Work request:
Set down, character for character, everything in the records below from the line holding "Lengths are in" down to the line holding "- Spin: not polarised", and no other line.

Exercise data:
________

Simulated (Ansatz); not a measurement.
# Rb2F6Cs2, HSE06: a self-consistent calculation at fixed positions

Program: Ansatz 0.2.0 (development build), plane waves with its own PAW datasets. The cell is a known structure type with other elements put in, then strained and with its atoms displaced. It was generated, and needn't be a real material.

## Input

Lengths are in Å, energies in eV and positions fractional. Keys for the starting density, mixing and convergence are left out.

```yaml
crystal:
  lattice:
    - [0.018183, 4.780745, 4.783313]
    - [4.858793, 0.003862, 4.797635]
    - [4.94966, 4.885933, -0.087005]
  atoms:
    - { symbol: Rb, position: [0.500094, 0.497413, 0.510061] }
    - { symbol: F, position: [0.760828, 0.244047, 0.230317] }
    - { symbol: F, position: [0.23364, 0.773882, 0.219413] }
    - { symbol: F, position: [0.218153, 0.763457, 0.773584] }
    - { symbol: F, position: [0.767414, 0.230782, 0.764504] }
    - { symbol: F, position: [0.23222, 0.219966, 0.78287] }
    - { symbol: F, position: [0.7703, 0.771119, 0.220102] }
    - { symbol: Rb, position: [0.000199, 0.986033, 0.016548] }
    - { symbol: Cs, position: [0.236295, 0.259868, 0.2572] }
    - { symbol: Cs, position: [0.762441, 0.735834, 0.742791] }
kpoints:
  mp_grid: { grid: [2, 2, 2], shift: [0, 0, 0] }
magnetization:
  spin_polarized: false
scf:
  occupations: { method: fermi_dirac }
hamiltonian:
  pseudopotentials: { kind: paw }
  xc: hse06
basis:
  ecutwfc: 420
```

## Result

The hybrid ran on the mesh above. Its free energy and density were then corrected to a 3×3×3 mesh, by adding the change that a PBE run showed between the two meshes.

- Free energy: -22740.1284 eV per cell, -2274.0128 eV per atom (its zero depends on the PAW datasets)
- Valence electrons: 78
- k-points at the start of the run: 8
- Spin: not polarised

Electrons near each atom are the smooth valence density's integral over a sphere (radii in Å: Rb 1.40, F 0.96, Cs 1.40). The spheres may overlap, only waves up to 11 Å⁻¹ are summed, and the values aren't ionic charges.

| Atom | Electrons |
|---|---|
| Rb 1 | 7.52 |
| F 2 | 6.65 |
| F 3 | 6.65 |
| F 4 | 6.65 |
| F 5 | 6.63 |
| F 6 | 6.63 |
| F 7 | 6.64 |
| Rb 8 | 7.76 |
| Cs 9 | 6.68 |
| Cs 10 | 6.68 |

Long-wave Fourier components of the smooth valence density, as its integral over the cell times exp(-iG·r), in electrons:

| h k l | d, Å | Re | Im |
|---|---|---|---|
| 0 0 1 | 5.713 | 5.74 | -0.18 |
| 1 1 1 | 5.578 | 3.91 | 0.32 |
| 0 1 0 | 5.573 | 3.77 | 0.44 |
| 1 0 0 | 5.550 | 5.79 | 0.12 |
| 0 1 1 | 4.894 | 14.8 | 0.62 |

________

Task output:
Lengths are in Å, energies in eV and positions fractional. Keys for the starting density, mixing and convergence are left out.

```yaml
crystal:
  lattice:
    - [0.018183, 4.780745, 4.783313]
    - [4.858793, 0.003862, 4.797635]
    - [4.94966, 4.885933, -0.087005]
  atoms:
    - { symbol: Rb, position: [0.500094, 0.497413, 0.510061] }
    - { symbol: F, position: [0.760828, 0.244047, 0.230317] }
    - { symbol: F, position: [0.23364, 0.773882, 0.219413] }
    - { symbol: F, position: [0.218153, 0.763457, 0.773584] }
    - { symbol: F, position: [0.767414, 0.230782, 0.764504] }
    - { symbol: F, position: [0.23222, 0.219966, 0.78287] }
    - { symbol: F, position: [0.7703, 0.771119, 0.220102] }
    - { symbol: Rb, position: [0.000199, 0.986033, 0.016548] }
    - { symbol: Cs, position: [0.236295, 0.259868, 0.2572] }
    - { symbol: Cs, position: [0.762441, 0.735834, 0.742791] }
kpoints:
  mp_grid: { grid: [2, 2, 2], shift: [0, 0, 0] }
magnetization:
  spin_polarized: false
scf:
  occupations: { method: fermi_dirac }
hamiltonian:
  pseudopotentials: { kind: paw }
  xc: hse06
basis:
  ecutwfc: 420
```

## Result

The hybrid ran on the mesh above. Its free energy and density were then corrected to a 3×3×3 mesh, by adding the change that a PBE run showed between the two meshes.

- Free energy: -22740.1284 eV per cell, -2274.0128 eV per atom (its zero depends on the PAW datasets)
- Valence electrons: 78
- k-points at the start of the run: 8
- Spin: not polarised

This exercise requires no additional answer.